Exercise - Go through the listing below and output exactly the line with "### Step 1. Starting geometry", the line with "### Step 2.", and each line between; omit the rest.

Information shown -
=== Begin Enclosure ===

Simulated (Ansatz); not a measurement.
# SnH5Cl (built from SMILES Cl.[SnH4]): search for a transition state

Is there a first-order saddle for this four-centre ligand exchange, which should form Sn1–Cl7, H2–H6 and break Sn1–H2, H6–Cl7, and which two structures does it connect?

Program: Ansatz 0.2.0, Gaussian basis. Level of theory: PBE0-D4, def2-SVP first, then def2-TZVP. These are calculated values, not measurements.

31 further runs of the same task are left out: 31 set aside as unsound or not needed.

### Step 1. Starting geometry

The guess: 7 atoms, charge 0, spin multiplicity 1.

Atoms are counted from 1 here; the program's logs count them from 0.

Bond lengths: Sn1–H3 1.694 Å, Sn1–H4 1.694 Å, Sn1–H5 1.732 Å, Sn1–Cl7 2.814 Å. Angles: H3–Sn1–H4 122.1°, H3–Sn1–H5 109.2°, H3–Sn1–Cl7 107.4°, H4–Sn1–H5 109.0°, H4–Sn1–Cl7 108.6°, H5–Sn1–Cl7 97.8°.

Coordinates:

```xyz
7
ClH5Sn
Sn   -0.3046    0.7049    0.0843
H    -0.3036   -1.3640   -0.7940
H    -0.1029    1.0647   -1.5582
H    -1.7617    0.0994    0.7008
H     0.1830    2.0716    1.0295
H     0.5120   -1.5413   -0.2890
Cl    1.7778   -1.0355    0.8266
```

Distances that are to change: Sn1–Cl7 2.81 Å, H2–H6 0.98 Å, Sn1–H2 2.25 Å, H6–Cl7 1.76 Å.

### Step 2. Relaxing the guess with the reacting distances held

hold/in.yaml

=== End Enclosure ===

Answer space -
### Step 1. Starting geometry

The guess: 7 atoms, charge 0, spin multiplicity 1.

Atoms are counted from 1 here; the program's logs count them from 0.

Bond lengths: Sn1–H3 1.694 Å, Sn1–H4 1.694 Å, Sn1–H5 1.732 Å, Sn1–Cl7 2.814 Å. Angles: H3–Sn1–H4 122.1°, H3–Sn1–H5 109.2°, H3–Sn1–Cl7 107.4°, H4–Sn1–H5 109.0°, H4–Sn1–Cl7 108.6°, H5–Sn1–Cl7 97.8°.

Coordinates:

```xyz
7
ClH5Sn
Sn   -0.3046    0.7049    0.0843
H    -0.3036   -1.3640   -0.7940
H    -0.1029    1.0647   -1.5582
H    -1.7617    0.0994    0.7008
H     0.1830    2.0716    1.0295
H     0.5120   -1.5413   -0.2890
Cl    1.7778   -1.0355    0.8266
```

Distances that are to change: Sn1–Cl7 2.81 Å, H2–H6 0.98 Å, Sn1–H2 2.25 Å, H6–Cl7 1.76 Å.

### Step 2. Relaxing the guess with the reacting distances held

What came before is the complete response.